ACTIVITY – Only the lines from the top of the following listing through the line with "Ansatz 0.2.0 |" belong in your answer, exactly as written.

RECORDS SHOWN –
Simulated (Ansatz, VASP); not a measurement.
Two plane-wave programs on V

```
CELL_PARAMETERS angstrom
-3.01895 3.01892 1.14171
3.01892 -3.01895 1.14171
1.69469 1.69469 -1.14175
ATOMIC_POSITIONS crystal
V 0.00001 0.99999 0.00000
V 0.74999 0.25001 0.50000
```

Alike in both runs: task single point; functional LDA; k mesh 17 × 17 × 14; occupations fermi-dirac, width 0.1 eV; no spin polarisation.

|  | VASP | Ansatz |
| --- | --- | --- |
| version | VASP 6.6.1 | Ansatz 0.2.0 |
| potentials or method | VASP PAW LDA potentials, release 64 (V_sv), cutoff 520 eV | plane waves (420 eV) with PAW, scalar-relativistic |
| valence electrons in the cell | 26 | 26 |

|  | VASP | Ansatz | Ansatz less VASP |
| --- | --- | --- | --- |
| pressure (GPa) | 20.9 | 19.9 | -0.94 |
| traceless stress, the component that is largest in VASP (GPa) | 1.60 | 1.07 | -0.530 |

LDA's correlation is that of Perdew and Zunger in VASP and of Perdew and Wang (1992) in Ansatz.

WRITTEN REPLY –
Simulated (Ansatz, VASP); not a measurement.
Two plane-wave programs on V

```
CELL_PARAMETERS angstrom
-3.01895 3.01892 1.14171
3.01892 -3.01895 1.14171
1.69469 1.69469 -1.14175
ATOMIC_POSITIONS crystal
V 0.00001 0.99999 0.00000
V 0.74999 0.25001 0.50000
```

Alike in both runs: task single point; functional LDA; k mesh 17 × 17 × 14; occupations fermi-dirac, width 0.1 eV; no spin polarisation.

|  | VASP | Ansatz |
| --- | --- | --- |
| version | VASP 6.6.1 | Ansatz 0.2.0 |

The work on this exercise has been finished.